=======
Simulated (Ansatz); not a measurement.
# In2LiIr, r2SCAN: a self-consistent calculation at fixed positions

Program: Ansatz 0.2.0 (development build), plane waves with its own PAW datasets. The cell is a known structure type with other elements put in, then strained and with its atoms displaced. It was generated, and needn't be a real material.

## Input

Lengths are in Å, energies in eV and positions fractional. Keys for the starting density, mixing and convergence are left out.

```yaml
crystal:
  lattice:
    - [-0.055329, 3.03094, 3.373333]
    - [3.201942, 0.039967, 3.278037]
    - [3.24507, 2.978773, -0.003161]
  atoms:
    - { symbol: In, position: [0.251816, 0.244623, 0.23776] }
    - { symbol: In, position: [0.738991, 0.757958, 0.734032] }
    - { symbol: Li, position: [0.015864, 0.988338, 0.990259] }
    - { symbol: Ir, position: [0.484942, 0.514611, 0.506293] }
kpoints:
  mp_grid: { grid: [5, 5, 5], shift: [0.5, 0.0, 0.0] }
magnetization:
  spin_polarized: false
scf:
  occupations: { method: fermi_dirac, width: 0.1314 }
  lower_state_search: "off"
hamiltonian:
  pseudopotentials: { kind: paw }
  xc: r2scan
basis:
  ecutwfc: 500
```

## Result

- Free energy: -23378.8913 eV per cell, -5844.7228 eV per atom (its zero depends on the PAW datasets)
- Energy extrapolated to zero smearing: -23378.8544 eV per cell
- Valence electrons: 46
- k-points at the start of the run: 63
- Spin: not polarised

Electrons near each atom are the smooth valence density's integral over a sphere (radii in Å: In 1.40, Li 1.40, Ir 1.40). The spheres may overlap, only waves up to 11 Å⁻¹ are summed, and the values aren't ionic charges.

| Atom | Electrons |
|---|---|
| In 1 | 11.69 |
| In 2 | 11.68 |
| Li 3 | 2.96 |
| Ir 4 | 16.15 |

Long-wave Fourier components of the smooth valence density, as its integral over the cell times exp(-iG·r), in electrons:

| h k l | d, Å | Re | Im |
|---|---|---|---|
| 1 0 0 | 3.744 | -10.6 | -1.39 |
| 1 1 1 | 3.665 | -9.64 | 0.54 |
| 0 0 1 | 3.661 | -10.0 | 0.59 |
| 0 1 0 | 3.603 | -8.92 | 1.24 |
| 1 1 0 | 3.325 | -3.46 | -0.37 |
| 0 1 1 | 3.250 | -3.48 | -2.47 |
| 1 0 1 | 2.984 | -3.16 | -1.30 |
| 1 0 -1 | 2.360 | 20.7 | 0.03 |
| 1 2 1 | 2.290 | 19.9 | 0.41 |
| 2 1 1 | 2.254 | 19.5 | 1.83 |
=======

WORK INSTRUCTION — Begin at the top of the listing above and set down each line exactly. Stop after the line that contains "-3.48 | -2.47 |".

WRITTEN SOLUTION —
Simulated (Ansatz); not a measurement.
# In2LiIr, r2SCAN: a self-consistent calculation at fixed positions

Program: Ansatz 0.2.0 (development build), plane waves with its own PAW datasets. The cell is a known structure type with other elements put in, then strained and with its atoms displaced. It was generated, and needn't be a real material.

## Input

Lengths are in Å, energies in eV and positions fractional. Keys for the starting density, mixing and convergence are left out.

```yaml
crystal:
  lattice:
    - [-0.055329, 3.03094, 3.373333]
    - [3.201942, 0.039967, 3.278037]
    - [3.24507, 2.978773, -0.003161]
  atoms:
    - { symbol: In, position: [0.251816, 0.244623, 0.23776] }
    - { symbol: In, position: [0.738991, 0.757958, 0.734032] }
    - { symbol: Li, position: [0.015864, 0.988338, 0.990259] }
    - { symbol: Ir, position: [0.484942, 0.514611, 0.506293] }
kpoints:
  mp_grid: { grid: [5, 5, 5], shift: [0.5, 0.0, 0.0] }
magnetization:
  spin_polarized: false
scf:
  occupations: { method: fermi_dirac, width: 0.1314 }
  lower_state_search: "off"
hamiltonian:
  pseudopotentials: { kind: paw }
  xc: r2scan
basis:
  ecutwfc: 500
```

## Result

- Free energy: -23378.8913 eV per cell, -5844.7228 eV per atom (its zero depends on the PAW datasets)
- Energy extrapolated to zero smearing: -23378.8544 eV per cell
- Valence electrons: 46
- k-points at the start of the run: 63
- Spin: not polarised

Electrons near each atom are the smooth valence density's integral over a sphere (radii in Å: In 1.40, Li 1.40, Ir 1.40). The spheres may overlap, only waves up to 11 Å⁻¹ are summed, and the values aren't ionic charges.

| Atom | Electrons |
|---|---|
| In 1 | 11.69 |
| In 2 | 11.68 |
| Li 3 | 2.96 |
| Ir 4 | 16.15 |

Long-wave Fourier components of the smooth valence density, as its integral over the cell times exp(-iG·r), in electrons:

| h k l | d, Å | Re | Im |
|---|---|---|---|
| 1 0 0 | 3.744 | -10.6 | -1.39 |
| 1 1 1 | 3.665 | -9.64 | 0.54 |
| 0 0 1 | 3.661 | -10.0 | 0.59 |
| 0 1 0 | 3.603 | -8.92 | 1.24 |
| 1 1 0 | 3.325 | -3.46 | -0.37 |
| 0 1 1 | 3.250 | -3.48 | -2.47 |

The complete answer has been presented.